--- Entries supplied Enclosed Below ---

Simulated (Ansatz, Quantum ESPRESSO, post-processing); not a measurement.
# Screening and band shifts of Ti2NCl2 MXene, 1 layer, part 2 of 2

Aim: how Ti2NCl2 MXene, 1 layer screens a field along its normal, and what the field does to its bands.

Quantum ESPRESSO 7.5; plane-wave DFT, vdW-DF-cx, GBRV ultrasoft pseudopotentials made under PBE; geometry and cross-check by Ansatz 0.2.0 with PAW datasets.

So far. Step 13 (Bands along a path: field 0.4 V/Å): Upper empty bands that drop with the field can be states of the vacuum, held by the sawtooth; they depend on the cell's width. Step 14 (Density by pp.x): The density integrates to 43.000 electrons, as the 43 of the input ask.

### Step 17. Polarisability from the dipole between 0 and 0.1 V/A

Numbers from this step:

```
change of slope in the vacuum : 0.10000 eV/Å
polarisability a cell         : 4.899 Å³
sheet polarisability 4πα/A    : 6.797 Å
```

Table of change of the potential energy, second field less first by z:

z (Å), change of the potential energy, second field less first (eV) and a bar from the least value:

--- End of Enclosed Entries supplied ---

§ Assigned task: Repeat the material exactly. Begin with its first line and end with the line that has "Table of change".

§ Worked solution:
Simulated (Ansatz, Quantum ESPRESSO, post-processing); not a measurement.
# Screening and band shifts of Ti2NCl2 MXene, 1 layer, part 2 of 2

Aim: how Ti2NCl2 MXene, 1 layer screens a field along its normal, and what the field does to its bands.

Quantum ESPRESSO 7.5; plane-wave DFT, vdW-DF-cx, GBRV ultrasoft pseudopotentials made under PBE; geometry and cross-check by Ansatz 0.2.0 with PAW datasets.

So far. Step 13 (Bands along a path: field 0.4 V/Å): Upper empty bands that drop with the field can be states of the vacuum, held by the sawtooth; they depend on the cell's width. Step 14 (Density by pp.x): The density integrates to 43.000 electrons, as the 43 of the input ask.

### Step 17. Polarisability from the dipole between 0 and 0.1 V/A

Numbers from this step:

```
change of slope in the vacuum : 0.10000 eV/Å
polarisability a cell         : 4.899 Å³
sheet polarisability 4πα/A    : 6.797 Å
```

Table of change of the potential energy, second field less first by z:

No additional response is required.